__Activity__. Only the lines from the beginning of the data below through the line that contains "PbSi (zinc blende, F-43m), 2" should be repeated, exactly as written.

************

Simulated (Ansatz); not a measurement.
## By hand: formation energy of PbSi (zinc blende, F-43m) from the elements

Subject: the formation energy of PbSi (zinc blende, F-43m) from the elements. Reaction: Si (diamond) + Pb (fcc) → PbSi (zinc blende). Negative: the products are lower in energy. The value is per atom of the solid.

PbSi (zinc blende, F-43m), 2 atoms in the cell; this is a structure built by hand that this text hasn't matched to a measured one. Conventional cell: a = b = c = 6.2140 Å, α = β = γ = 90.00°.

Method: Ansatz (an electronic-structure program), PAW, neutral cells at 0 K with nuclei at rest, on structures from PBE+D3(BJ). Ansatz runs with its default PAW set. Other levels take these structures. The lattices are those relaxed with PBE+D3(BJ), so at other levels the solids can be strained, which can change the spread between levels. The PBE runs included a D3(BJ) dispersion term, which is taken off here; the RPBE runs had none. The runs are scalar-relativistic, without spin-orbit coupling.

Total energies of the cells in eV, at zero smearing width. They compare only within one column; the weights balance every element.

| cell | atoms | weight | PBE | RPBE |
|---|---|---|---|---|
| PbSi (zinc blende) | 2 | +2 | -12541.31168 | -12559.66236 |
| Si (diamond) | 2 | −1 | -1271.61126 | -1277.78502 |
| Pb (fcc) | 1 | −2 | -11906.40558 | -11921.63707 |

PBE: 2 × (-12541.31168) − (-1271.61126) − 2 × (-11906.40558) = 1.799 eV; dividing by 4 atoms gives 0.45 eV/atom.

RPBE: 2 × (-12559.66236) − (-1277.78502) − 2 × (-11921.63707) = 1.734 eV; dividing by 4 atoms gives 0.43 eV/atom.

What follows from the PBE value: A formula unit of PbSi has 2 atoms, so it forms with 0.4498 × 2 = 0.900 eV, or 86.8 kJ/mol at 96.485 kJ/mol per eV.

************

__Your response__.
Simulated (Ansatz); not a measurement.
## By hand: formation energy of PbSi (zinc blende, F-43m) from the elements

Subject: the formation energy of PbSi (zinc blende, F-43m) from the elements. Reaction: Si (diamond) + Pb (fcc) → PbSi (zinc blende). Negative: the products are lower in energy. The value is per atom of the solid.

PbSi (zinc blende, F-43m), 2 atoms in the cell; this is a structure built by hand that this text hasn't matched to a measured one. Conventional cell: a = b = c = 6.2140 Å, α = β = γ = 90.00°.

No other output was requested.